**Work request**
Would you please output the records exactly as they appear below?

**Supplied records**
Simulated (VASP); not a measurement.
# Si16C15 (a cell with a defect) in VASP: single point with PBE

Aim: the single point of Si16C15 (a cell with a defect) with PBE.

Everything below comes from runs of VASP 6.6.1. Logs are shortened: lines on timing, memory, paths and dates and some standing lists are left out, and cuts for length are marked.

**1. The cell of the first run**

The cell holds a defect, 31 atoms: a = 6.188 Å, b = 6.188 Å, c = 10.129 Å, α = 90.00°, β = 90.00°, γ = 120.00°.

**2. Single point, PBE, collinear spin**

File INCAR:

**Answer section**
Simulated (VASP); not a measurement.
# Si16C15 (a cell with a defect) in VASP: single point with PBE

Aim: the single point of Si16C15 (a cell with a defect) with PBE.

Everything below comes from runs of VASP 6.6.1. Logs are shortened: lines on timing, memory, paths and dates and some standing lists are left out, and cuts for length are marked.

**1. The cell of the first run**

The cell holds a defect, 31 atoms: a = 6.188 Å, b = 6.188 Å, c = 10.129 Å, α = 90.00°, β = 90.00°, γ = 120.00°.

**2. Single point, PBE, collinear spin**

File INCAR:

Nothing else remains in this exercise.